» **Information given**
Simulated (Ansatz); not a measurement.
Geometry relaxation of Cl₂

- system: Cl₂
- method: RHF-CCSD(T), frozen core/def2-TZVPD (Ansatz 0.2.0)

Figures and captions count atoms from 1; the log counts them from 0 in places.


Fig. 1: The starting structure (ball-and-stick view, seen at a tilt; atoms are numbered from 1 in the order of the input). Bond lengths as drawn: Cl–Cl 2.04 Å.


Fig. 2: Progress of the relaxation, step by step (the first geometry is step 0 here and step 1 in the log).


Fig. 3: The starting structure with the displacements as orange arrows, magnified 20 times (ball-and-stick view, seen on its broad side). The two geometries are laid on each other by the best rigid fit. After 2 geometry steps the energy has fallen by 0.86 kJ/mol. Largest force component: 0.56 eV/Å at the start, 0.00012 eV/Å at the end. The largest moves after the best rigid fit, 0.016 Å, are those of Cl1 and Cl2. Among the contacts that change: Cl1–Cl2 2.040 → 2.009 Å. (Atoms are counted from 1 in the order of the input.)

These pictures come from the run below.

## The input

» **Work item**
In the answer, each entry from the listing must be transcribed exactly.

» **Result**
Simulated (Ansatz); not a measurement.
Geometry relaxation of Cl₂

- system: Cl₂
- method: RHF-CCSD(T), frozen core/def2-TZVPD (Ansatz 0.2.0)

Figures and captions count atoms from 1; the log counts them from 0 in places.


Fig. 1: The starting structure (ball-and-stick view, seen at a tilt; atoms are numbered from 1 in the order of the input). Bond lengths as drawn: Cl–Cl 2.04 Å.


Fig. 2: Progress of the relaxation, step by step (the first geometry is step 0 here and step 1 in the log).


Fig. 3: The starting structure with the displacements as orange arrows, magnified 20 times (ball-and-stick view, seen on its broad side). The two geometries are laid on each other by the best rigid fit. After 2 geometry steps the energy has fallen by 0.86 kJ/mol. Largest force component: 0.56 eV/Å at the start, 0.00012 eV/Å at the end. The largest moves after the best rigid fit, 0.016 Å, are those of Cl1 and Cl2. Among the contacts that change: Cl1–Cl2 2.040 → 2.009 Å. (Atoms are counted from 1 in the order of the input.)

These pictures come from the run below.

## The input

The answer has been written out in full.